**WORK REQUEST**
Although the data below holds other lines too, output only those from the line with "1 | 4.739 | -16.9 | 0.00 |" up to and including the line with "1 | 2.902 | -16.6 | 0.00 |", exactly as they appear.

**RECORDS PROVIDED**
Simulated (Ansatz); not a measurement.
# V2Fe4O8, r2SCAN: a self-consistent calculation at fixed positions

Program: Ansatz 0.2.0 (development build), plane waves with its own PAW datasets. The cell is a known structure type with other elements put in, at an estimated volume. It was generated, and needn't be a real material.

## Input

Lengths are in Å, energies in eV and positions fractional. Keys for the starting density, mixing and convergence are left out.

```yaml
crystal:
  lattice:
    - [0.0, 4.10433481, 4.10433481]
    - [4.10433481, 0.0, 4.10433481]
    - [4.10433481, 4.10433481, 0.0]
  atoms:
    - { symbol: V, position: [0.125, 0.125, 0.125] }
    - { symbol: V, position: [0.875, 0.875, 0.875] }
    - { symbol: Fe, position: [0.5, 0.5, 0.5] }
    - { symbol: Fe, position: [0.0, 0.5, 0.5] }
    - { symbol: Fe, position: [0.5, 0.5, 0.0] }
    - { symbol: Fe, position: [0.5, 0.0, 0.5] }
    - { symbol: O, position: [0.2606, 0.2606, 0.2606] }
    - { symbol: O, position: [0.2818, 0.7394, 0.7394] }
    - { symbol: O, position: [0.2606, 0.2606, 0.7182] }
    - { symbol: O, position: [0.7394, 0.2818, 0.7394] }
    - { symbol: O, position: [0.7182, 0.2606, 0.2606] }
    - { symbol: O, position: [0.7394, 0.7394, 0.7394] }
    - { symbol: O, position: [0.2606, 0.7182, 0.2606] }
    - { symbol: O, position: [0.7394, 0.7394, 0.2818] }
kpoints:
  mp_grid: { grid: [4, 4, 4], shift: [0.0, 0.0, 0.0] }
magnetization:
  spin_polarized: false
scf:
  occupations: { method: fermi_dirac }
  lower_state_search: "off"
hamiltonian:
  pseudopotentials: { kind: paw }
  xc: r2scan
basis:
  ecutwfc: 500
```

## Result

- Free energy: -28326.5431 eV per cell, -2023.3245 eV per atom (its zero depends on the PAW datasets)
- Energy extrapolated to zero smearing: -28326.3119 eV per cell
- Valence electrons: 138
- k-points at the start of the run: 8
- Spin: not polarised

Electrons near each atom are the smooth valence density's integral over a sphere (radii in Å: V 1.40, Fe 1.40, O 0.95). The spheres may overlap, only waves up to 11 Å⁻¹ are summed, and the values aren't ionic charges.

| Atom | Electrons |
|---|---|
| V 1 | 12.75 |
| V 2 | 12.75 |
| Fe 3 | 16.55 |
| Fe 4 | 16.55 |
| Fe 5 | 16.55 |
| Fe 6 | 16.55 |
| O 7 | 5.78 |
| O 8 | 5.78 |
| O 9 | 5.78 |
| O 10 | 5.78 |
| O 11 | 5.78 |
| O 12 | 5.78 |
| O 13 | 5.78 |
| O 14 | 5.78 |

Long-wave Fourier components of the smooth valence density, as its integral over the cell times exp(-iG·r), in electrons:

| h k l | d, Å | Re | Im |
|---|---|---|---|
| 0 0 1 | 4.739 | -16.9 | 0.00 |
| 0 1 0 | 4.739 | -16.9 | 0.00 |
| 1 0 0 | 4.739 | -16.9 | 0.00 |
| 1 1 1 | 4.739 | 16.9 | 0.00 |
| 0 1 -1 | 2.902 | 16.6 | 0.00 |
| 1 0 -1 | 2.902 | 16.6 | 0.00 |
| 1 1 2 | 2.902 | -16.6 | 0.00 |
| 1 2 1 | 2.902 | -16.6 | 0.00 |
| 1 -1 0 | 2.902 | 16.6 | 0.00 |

**YOUR SOLUTION**
| 0 0 1 | 4.739 | -16.9 | 0.00 |
| 0 1 0 | 4.739 | -16.9 | 0.00 |
| 1 0 0 | 4.739 | -16.9 | 0.00 |
| 1 1 1 | 4.739 | 16.9 | 0.00 |
| 0 1 -1 | 2.902 | 16.6 | 0.00 |
| 1 0 -1 | 2.902 | 16.6 | 0.00 |
| 1 1 2 | 2.902 | -16.6 | 0.00 |
| 1 2 1 | 2.902 | -16.6 | 0.00 |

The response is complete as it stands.